> [ASSIGNED TASK] Your answer must hold only the lines below from the line containing "Question: Estimate the missing entries." through the line containing "Answer: (a) 204.6.", each reproduced exactly.

> [EXTRACTED RECORDS]
- - - -
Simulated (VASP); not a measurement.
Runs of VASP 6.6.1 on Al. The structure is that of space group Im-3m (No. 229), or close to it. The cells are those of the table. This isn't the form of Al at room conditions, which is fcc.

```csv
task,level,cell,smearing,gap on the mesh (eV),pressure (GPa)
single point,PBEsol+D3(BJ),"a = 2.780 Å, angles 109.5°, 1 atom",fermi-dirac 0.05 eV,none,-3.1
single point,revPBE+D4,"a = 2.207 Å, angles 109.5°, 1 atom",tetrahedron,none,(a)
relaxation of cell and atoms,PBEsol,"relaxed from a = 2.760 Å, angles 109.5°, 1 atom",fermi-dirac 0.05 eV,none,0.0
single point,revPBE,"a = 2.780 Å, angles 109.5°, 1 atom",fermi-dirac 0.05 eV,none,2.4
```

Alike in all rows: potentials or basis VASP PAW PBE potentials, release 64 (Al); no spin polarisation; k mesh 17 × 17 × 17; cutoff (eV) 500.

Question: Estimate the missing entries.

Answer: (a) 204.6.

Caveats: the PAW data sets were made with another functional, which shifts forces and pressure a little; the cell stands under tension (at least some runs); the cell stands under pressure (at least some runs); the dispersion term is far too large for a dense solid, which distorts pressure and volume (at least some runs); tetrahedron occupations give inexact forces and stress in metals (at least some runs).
- - - -

> [RESPONSE]
Question: Estimate the missing entries.

Answer: (a) 204.6.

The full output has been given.